» SOURCE INFORMATION:
----------

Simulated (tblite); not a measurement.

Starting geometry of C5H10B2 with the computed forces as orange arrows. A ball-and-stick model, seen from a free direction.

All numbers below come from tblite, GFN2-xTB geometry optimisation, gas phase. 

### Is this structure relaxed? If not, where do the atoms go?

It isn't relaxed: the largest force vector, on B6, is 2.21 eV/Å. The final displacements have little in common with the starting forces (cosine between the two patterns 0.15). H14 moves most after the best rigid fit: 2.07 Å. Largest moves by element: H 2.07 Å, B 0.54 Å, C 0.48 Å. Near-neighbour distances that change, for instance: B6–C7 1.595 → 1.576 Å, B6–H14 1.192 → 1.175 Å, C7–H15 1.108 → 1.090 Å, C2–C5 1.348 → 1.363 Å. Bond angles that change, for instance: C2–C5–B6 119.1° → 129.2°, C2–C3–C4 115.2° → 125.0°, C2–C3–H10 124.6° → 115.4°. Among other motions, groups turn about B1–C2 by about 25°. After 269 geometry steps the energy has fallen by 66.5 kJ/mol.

----------

Everything from the first line above through the line that contains "### Is this" should be duplicated exactly, please, and nothing beyond it.

» TASK RESULT:
Simulated (tblite); not a measurement.

Starting geometry of C5H10B2 with the computed forces as orange arrows. A ball-and-stick model, seen from a free direction.

All numbers below come from tblite, GFN2-xTB geometry optimisation, gas phase. 

### Is this structure relaxed? If not, where do the atoms go?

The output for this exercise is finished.